_Recorded information:_
╔══

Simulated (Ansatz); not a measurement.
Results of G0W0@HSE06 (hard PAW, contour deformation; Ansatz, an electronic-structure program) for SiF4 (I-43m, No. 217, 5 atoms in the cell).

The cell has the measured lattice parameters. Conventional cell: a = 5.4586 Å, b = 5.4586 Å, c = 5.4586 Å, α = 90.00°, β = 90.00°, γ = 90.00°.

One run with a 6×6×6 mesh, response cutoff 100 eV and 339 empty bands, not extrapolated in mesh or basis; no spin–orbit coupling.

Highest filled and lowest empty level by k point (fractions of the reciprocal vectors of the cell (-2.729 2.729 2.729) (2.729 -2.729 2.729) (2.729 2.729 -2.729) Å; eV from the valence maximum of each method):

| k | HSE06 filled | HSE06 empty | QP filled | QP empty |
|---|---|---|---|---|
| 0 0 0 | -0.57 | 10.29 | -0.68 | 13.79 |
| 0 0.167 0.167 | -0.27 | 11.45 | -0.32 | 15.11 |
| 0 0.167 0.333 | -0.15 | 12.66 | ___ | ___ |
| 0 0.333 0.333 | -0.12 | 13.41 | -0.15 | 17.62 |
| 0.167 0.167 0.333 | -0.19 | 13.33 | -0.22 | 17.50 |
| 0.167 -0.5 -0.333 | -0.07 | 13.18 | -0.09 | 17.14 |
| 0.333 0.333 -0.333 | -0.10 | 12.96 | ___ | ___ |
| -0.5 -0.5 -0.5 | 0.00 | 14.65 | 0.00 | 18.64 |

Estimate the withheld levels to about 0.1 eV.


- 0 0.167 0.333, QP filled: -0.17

╚══

_Work instruction:_ Retype exactly the lines of the data above that fall between the line with "-0.68 | 13.79 |" and the line with "-0.09 | 17.14 |", inclusive, and add nothing.

_Problem solution:_
| 0 0 0 | -0.57 | 10.29 | -0.68 | 13.79 |
| 0 0.167 0.167 | -0.27 | 11.45 | -0.32 | 15.11 |
| 0 0.167 0.333 | -0.15 | 12.66 | ___ | ___ |
| 0 0.333 0.333 | -0.12 | 13.41 | -0.15 | 17.62 |
| 0.167 0.167 0.333 | -0.19 | 13.33 | -0.22 | 17.50 |
| 0.167 -0.5 -0.333 | -0.07 | 13.18 | -0.09 | 17.14 |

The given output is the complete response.